(RECORD EXTRACTS)
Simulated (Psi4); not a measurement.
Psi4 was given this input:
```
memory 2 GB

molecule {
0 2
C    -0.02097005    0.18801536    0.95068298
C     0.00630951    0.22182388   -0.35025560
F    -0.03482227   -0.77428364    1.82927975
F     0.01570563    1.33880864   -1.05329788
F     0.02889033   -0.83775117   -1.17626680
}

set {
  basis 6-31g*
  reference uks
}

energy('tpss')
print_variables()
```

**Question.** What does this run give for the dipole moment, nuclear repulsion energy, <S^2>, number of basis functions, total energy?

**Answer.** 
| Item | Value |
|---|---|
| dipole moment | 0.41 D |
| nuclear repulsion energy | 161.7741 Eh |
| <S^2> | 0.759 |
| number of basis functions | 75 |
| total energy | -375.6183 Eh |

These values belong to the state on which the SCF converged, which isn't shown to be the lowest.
(End RECORD EXTRACTS)

ASSIGNMENT: The lines to return begin at the first line of the records and end at the line holding "-375.6183 Eh |"; please return them exactly, including both, and nothing beyond.

EXERCISE ANSWER:
Simulated (Psi4); not a measurement.
Psi4 was given this input:
```
memory 2 GB

molecule {
0 2
C    -0.02097005    0.18801536    0.95068298
C     0.00630951    0.22182388   -0.35025560
F    -0.03482227   -0.77428364    1.82927975
F     0.01570563    1.33880864   -1.05329788
F     0.02889033   -0.83775117   -1.17626680
}

set {
  basis 6-31g*
  reference uks
}

energy('tpss')
print_variables()
```

**Question.** What does this run give for the dipole moment, nuclear repulsion energy, <S^2>, number of basis functions, total energy?

**Answer.** 
| Item | Value |
|---|---|
| dipole moment | 0.41 D |
| nuclear repulsion energy | 161.7741 Eh |
| <S^2> | 0.759 |
| number of basis functions | 75 |
| total energy | -375.6183 Eh |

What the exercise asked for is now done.